*** Begin section ***

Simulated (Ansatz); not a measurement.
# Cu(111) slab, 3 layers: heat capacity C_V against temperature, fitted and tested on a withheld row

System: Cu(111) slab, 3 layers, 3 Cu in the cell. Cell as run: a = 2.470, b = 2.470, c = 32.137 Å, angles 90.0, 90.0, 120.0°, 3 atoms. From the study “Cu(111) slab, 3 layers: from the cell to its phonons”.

*** End section ***

**Exercise**
Transcribe the full listing exactly, omitting nothing.

**Task answer**
Simulated (Ansatz); not a measurement.
# Cu(111) slab, 3 layers: heat capacity C_V against temperature, fitted and tested on a withheld row

System: Cu(111) slab, 3 layers, 3 Cu in the cell. Cell as run: a = 2.470, b = 2.470, c = 32.137 Å, angles 90.0, 90.0, 120.0°, 3 atoms. From the study “Cu(111) slab, 3 layers: from the cell to its phonons”.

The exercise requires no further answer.